Work order:
Here the requirement is to repeat every record exactly, in full.

Dataset entries:
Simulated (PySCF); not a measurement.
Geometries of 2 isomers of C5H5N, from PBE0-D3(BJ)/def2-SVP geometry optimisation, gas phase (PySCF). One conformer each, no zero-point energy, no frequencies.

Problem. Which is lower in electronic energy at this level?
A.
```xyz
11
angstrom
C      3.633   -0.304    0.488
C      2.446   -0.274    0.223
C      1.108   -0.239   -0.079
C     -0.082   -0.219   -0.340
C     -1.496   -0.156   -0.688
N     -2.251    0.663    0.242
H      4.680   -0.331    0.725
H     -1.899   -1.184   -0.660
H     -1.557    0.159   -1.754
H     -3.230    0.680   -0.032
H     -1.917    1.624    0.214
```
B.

Response:
Simulated (PySCF); not a measurement.
Geometries of 2 isomers of C5H5N, from PBE0-D3(BJ)/def2-SVP geometry optimisation, gas phase (PySCF). One conformer each, no zero-point energy, no frequencies.

Problem. Which is lower in electronic energy at this level?
A.
```xyz
11
angstrom
C      3.633   -0.304    0.488
C      2.446   -0.274    0.223
C      1.108   -0.239   -0.079
C     -0.082   -0.219   -0.340
C     -1.496   -0.156   -0.688
N     -2.251    0.663    0.242
H      4.680   -0.331    0.725
H     -1.899   -1.184   -0.660
H     -1.557    0.159   -1.754
H     -3.230    0.680   -0.032
H     -1.917    1.624    0.214
```
B.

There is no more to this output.